— Required action —
When you repeat the listing, keep every character as it is.

__________________________________________________
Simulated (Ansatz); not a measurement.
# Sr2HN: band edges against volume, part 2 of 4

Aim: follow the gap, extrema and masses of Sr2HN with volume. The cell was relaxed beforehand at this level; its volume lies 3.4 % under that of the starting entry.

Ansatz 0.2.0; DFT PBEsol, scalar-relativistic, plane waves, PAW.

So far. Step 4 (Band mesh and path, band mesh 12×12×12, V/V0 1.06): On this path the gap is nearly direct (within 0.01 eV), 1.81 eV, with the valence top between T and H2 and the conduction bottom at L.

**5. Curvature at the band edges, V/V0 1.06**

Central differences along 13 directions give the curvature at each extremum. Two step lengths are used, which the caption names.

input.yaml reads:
__________________________________________________

— Worked solution —
Simulated (Ansatz); not a measurement.
# Sr2HN: band edges against volume, part 2 of 4

Aim: follow the gap, extrema and masses of Sr2HN with volume. The cell was relaxed beforehand at this level; its volume lies 3.4 % under that of the starting entry.

Ansatz 0.2.0; DFT PBEsol, scalar-relativistic, plane waves, PAW.

So far. Step 4 (Band mesh and path, band mesh 12×12×12, V/V0 1.06): On this path the gap is nearly direct (within 0.01 eV), 1.81 eV, with the valence top between T and H2 and the conduction bottom at L.

**5. Curvature at the band edges, V/V0 1.06**

Central differences along 13 directions give the curvature at each extremum. Two step lengths are used, which the caption names.

input.yaml reads:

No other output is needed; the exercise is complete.